Top of SUPPLIED INFORMATION

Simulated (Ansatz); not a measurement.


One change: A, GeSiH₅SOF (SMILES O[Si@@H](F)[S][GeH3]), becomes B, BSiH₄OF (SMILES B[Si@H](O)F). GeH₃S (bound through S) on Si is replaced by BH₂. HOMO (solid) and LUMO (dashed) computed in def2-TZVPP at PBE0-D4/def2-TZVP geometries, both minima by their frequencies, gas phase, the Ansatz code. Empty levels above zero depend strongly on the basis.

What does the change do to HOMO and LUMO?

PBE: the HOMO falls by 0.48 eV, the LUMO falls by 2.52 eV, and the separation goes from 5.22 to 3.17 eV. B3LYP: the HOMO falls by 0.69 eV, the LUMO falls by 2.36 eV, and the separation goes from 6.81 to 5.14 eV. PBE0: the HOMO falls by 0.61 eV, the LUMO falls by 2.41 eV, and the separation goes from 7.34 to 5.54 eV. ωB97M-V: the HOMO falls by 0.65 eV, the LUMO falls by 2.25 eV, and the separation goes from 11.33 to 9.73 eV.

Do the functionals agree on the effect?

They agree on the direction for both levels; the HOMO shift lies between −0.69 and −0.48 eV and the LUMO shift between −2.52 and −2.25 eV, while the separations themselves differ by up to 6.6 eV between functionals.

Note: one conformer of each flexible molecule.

Bottom of SUPPLIED INFORMATION

WORK ORDER =>
Having output the line that contains "They agree on", stop. Every line before it, back to the first line of the data, must be reproduced exactly.

ANSWER SECTION =>
Simulated (Ansatz); not a measurement.


One change: A, GeSiH₅SOF (SMILES O[Si@@H](F)[S][GeH3]), becomes B, BSiH₄OF (SMILES B[Si@H](O)F). GeH₃S (bound through S) on Si is replaced by BH₂. HOMO (solid) and LUMO (dashed) computed in def2-TZVPP at PBE0-D4/def2-TZVP geometries, both minima by their frequencies, gas phase, the Ansatz code. Empty levels above zero depend strongly on the basis.

What does the change do to HOMO and LUMO?

PBE: the HOMO falls by 0.48 eV, the LUMO falls by 2.52 eV, and the separation goes from 5.22 to 3.17 eV. B3LYP: the HOMO falls by 0.69 eV, the LUMO falls by 2.36 eV, and the separation goes from 6.81 to 5.14 eV. PBE0: the HOMO falls by 0.61 eV, the LUMO falls by 2.41 eV, and the separation goes from 7.34 to 5.54 eV. ωB97M-V: the HOMO falls by 0.65 eV, the LUMO falls by 2.25 eV, and the separation goes from 11.33 to 9.73 eV.

Do the functionals agree on the effect?

They agree on the direction for both levels; the HOMO shift lies between −0.69 and −0.48 eV and the LUMO shift between −2.52 and −2.25 eV, while the separations themselves differ by up to 6.6 eV between functionals.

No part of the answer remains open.